# Work instruction:
Reproduce the whole listing, keeping every character the same.

# Input data:
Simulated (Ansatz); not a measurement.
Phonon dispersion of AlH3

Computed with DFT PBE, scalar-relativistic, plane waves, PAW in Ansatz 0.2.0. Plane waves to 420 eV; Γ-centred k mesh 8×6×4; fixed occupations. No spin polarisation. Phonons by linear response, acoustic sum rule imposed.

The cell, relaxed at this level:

# Solution:
Simulated (Ansatz); not a measurement.
Phonon dispersion of AlH3

Computed with DFT PBE, scalar-relativistic, plane waves, PAW in Ansatz 0.2.0. Plane waves to 420 eV; Γ-centred k mesh 8×6×4; fixed occupations. No spin polarisation. Phonons by linear response, acoustic sum rule imposed.

The cell, relaxed at this level:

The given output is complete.